### Brief
The entries below contain a line with "Conditions: 8.048 keV" and a line with "The depth is". Quote exactly those two lines and all lines between them.

-- Dataset entries follows --

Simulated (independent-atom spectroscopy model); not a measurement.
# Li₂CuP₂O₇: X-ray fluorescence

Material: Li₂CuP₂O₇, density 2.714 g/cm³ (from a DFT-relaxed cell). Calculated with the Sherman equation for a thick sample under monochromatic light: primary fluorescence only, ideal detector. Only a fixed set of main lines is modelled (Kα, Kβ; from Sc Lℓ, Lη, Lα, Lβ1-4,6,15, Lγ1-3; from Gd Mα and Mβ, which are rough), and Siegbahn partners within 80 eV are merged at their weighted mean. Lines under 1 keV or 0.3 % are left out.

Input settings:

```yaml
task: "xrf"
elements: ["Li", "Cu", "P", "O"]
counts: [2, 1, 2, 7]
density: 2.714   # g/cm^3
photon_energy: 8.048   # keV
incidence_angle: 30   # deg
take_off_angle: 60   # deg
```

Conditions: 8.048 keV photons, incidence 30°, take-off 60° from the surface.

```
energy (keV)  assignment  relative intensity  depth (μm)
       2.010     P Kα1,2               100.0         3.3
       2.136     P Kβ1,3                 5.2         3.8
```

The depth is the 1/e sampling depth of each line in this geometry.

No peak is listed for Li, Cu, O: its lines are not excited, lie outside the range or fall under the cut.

-- Dataset entries concluded --

### Answer box
Conditions: 8.048 keV photons, incidence 30°, take-off 60° from the surface.

```
energy (keV)  assignment  relative intensity  depth (μm)
       2.010     P Kα1,2               100.0         3.3
       2.136     P Kβ1,3                 5.2         3.8
```

The depth is the 1/e sampling depth of each line in this geometry.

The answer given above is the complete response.